(The data Opens)

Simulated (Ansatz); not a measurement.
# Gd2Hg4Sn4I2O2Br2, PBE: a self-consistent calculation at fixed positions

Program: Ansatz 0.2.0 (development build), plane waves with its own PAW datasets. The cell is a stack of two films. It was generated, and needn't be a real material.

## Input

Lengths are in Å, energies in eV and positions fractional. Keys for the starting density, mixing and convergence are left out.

(The data Closes)

■ Activity
Make an exact copy of every line in the data.

■ Task answer
Simulated (Ansatz); not a measurement.
# Gd2Hg4Sn4I2O2Br2, PBE: a self-consistent calculation at fixed positions

Program: Ansatz 0.2.0 (development build), plane waves with its own PAW datasets. The cell is a stack of two films. It was generated, and needn't be a real material.

## Input

Lengths are in Å, energies in eV and positions fractional. Keys for the starting density, mixing and convergence are left out.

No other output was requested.